## Data:
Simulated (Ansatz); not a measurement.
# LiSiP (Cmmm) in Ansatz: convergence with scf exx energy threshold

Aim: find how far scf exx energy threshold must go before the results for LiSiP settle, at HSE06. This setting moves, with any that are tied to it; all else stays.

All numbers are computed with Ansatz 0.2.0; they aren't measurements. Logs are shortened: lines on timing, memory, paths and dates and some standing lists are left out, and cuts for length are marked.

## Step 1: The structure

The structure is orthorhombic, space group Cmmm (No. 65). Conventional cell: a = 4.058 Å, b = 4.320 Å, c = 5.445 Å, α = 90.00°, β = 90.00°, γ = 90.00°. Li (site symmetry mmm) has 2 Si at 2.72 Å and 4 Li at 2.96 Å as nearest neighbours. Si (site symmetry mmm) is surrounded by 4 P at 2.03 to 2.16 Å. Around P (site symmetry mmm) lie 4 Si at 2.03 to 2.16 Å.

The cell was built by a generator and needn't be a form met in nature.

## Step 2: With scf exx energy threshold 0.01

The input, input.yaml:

## Activity:
Your job is to print exactly the lines that run from the top of the entries through the line with "# LiSiP (Cmmm)", and no others.

## Your solution:
Simulated (Ansatz); not a measurement.
# LiSiP (Cmmm) in Ansatz: convergence with scf exx energy threshold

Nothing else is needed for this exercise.